## Required action
The result should be a verbatim copy of the whole listing.

## Records provided
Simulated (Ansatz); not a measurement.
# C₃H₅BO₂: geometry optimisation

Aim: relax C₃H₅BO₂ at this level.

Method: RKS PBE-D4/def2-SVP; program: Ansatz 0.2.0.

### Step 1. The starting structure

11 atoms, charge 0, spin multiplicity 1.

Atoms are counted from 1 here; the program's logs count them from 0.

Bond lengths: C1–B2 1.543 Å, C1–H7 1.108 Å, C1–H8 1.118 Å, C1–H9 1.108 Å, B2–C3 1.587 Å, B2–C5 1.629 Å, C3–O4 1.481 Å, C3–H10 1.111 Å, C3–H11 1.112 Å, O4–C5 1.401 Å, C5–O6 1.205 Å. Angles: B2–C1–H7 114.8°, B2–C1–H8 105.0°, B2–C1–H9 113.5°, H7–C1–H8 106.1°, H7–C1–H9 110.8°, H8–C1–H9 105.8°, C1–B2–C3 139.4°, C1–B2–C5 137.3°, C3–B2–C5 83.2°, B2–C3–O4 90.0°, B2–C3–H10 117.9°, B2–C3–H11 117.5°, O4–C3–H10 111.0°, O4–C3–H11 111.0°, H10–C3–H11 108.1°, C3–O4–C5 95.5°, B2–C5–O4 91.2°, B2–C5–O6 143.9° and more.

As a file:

## Answer section
Simulated (Ansatz); not a measurement.
# C₃H₅BO₂: geometry optimisation

Aim: relax C₃H₅BO₂ at this level.

Method: RKS PBE-D4/def2-SVP; program: Ansatz 0.2.0.

### Step 1. The starting structure

11 atoms, charge 0, spin multiplicity 1.

Atoms are counted from 1 here; the program's logs count them from 0.

Bond lengths: C1–B2 1.543 Å, C1–H7 1.108 Å, C1–H8 1.118 Å, C1–H9 1.108 Å, B2–C3 1.587 Å, B2–C5 1.629 Å, C3–O4 1.481 Å, C3–H10 1.111 Å, C3–H11 1.112 Å, O4–C5 1.401 Å, C5–O6 1.205 Å. Angles: B2–C1–H7 114.8°, B2–C1–H8 105.0°, B2–C1–H9 113.5°, H7–C1–H8 106.1°, H7–C1–H9 110.8°, H8–C1–H9 105.8°, C1–B2–C3 139.4°, C1–B2–C5 137.3°, C3–B2–C5 83.2°, B2–C3–O4 90.0°, B2–C3–H10 117.9°, B2–C3–H11 117.5°, O4–C3–H10 111.0°, O4–C3–H11 111.0°, H10–C3–H11 108.1°, C3–O4–C5 95.5°, B2–C5–O4 91.2°, B2–C5–O6 143.9° and more.

As a file:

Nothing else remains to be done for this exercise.